▶ **EXERCISE**: From the data below, set down exactly the lines between the one holding "State: charge −1, singlet." and the one holding "- HOMO energy (Kohn–Sham orbital): −1.38 eV", inclusive, and no others.

»»

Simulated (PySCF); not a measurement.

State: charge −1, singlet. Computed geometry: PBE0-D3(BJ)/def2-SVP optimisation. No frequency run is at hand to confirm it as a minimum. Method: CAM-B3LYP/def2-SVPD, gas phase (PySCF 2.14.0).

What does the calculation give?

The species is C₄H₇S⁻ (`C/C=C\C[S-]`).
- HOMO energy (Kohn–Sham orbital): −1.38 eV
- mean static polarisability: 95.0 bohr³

««

▶ **YOUR SOLUTION**:
State: charge −1, singlet. Computed geometry: PBE0-D3(BJ)/def2-SVP optimisation. No frequency run is at hand to confirm it as a minimum. Method: CAM-B3LYP/def2-SVPD, gas phase (PySCF 2.14.0).

What does the calculation give?

The species is C₄H₇S⁻ (`C/C=C\C[S-]`).
- HOMO energy (Kohn–Sham orbital): −1.38 eV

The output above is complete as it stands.